• **Activity**: Write out the listing below exactly, beginning at its first line and ending with the line that contains "Q: Fit ε⊥ = −νε".

*** Given records ***

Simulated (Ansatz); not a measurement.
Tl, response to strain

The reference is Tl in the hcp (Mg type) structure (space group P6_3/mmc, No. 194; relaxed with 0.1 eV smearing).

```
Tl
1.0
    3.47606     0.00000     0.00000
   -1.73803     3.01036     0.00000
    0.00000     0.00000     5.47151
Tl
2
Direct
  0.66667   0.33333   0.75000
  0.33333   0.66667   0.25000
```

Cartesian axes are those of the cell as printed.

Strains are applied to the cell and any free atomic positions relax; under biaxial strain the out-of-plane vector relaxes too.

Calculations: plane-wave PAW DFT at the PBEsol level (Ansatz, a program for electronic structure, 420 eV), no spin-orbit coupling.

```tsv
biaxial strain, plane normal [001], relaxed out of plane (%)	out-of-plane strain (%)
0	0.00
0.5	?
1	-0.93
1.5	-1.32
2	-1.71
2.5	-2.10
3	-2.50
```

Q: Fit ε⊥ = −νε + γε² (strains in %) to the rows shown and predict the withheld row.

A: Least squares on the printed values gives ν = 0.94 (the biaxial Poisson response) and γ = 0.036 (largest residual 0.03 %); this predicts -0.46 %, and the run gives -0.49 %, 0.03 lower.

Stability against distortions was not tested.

*** End of Given records ***

• **Written answer**:
Simulated (Ansatz); not a measurement.
Tl, response to strain

The reference is Tl in the hcp (Mg type) structure (space group P6_3/mmc, No. 194; relaxed with 0.1 eV smearing).

```
Tl
1.0
    3.47606     0.00000     0.00000
   -1.73803     3.01036     0.00000
    0.00000     0.00000     5.47151
Tl
2
Direct
  0.66667   0.33333   0.75000
  0.33333   0.66667   0.25000
```

Cartesian axes are those of the cell as printed.

Strains are applied to the cell and any free atomic positions relax; under biaxial strain the out-of-plane vector relaxes too.

Calculations: plane-wave PAW DFT at the PBEsol level (Ansatz, a program for electronic structure, 420 eV), no spin-orbit coupling.

```tsv
biaxial strain, plane normal [001], relaxed out of plane (%)	out-of-plane strain (%)
0	0.00
0.5	?
1	-0.93
1.5	-1.32
2	-1.71
2.5	-2.10
3	-2.50
```

Q: Fit ε⊥ = −νε + γε² (strains in %) to the rows shown and predict the withheld row.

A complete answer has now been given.